▶ **Work request**
Here is the task for the records below: repeat exactly the lines from the one with "Quantity | Value |" to the one with "1, shifted |", both included, and nothing else.

▶ **Extracted information**
::::::::

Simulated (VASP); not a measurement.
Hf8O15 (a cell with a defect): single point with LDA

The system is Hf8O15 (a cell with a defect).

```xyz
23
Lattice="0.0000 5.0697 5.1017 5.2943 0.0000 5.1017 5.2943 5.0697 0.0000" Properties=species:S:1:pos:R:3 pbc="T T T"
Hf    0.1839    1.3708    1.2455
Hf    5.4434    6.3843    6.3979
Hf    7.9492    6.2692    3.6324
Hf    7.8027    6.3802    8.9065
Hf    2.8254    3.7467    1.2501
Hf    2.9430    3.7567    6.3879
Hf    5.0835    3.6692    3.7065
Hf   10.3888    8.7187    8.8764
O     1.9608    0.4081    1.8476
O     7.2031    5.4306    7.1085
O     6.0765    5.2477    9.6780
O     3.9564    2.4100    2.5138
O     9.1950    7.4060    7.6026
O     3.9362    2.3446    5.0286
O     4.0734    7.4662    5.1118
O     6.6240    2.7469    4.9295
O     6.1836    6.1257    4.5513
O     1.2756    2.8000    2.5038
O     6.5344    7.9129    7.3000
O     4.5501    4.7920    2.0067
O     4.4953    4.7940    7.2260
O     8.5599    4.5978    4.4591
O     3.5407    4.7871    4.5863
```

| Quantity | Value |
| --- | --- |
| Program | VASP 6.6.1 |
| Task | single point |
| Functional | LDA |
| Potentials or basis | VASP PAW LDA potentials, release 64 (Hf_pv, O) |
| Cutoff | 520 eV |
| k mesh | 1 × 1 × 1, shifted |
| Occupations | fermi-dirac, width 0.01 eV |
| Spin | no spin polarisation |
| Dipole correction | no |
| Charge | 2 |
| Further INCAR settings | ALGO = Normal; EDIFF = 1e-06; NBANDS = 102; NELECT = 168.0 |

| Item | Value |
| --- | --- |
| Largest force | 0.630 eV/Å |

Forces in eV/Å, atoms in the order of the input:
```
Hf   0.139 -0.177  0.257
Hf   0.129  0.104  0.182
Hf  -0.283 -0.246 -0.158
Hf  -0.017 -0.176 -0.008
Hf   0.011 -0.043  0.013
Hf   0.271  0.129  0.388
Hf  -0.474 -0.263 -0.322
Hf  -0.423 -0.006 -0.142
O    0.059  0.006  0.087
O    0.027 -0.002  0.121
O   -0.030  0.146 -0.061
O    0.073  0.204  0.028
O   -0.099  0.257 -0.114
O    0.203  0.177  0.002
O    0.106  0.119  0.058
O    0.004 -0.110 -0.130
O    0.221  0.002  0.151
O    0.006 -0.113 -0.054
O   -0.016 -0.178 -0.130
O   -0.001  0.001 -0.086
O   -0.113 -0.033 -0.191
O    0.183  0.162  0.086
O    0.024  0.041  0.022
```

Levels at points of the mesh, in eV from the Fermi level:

::::::::

▶ **Written reply**
| Quantity | Value |
| --- | --- |
| Program | VASP 6.6.1 |
| Task | single point |
| Functional | LDA |
| Potentials or basis | VASP PAW LDA potentials, release 64 (Hf_pv, O) |
| Cutoff | 520 eV |
| k mesh | 1 × 1 × 1, shifted |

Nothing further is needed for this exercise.